* WORK TASK *
Repeat the listing below word for word, stopping after the line that contains "VASP's potentials hold".

======== DATA EXTRACT

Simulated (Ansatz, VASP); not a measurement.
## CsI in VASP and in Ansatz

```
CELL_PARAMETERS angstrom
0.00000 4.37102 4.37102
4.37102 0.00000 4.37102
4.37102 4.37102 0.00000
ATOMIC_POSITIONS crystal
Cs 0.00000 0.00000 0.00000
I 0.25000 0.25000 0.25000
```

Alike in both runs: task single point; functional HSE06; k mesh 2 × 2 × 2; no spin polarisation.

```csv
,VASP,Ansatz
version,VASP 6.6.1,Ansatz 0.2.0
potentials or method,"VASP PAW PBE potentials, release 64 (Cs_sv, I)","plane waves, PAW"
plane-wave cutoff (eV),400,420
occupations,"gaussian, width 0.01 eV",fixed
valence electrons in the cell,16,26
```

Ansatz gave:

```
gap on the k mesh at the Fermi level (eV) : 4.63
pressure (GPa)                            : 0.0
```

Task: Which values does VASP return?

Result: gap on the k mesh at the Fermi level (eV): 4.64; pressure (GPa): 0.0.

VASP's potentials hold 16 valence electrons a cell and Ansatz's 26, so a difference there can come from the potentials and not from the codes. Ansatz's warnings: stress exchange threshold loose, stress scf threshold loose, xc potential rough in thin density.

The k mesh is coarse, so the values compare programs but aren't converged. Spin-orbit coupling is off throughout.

================

* EXERCISE RESPONSE *
Simulated (Ansatz, VASP); not a measurement.
## CsI in VASP and in Ansatz

```
CELL_PARAMETERS angstrom
0.00000 4.37102 4.37102
4.37102 0.00000 4.37102
4.37102 4.37102 0.00000
ATOMIC_POSITIONS crystal
Cs 0.00000 0.00000 0.00000
I 0.25000 0.25000 0.25000
```

Alike in both runs: task single point; functional HSE06; k mesh 2 × 2 × 2; no spin polarisation.

```csv
,VASP,Ansatz
version,VASP 6.6.1,Ansatz 0.2.0
potentials or method,"VASP PAW PBE potentials, release 64 (Cs_sv, I)","plane waves, PAW"
plane-wave cutoff (eV),400,420
occupations,"gaussian, width 0.01 eV",fixed
valence electrons in the cell,16,26
```

Ansatz gave:

```
gap on the k mesh at the Fermi level (eV) : 4.63
pressure (GPa)                            : 0.0
```

Task: Which values does VASP return?

Result: gap on the k mesh at the Fermi level (eV): 4.64; pressure (GPa): 0.0.

VASP's potentials hold 16 valence electrons a cell and Ansatz's 26, so a difference there can come from the potentials and not from the codes. Ansatz's warnings: stress exchange threshold loose, stress scf threshold loose, xc potential rough in thin density.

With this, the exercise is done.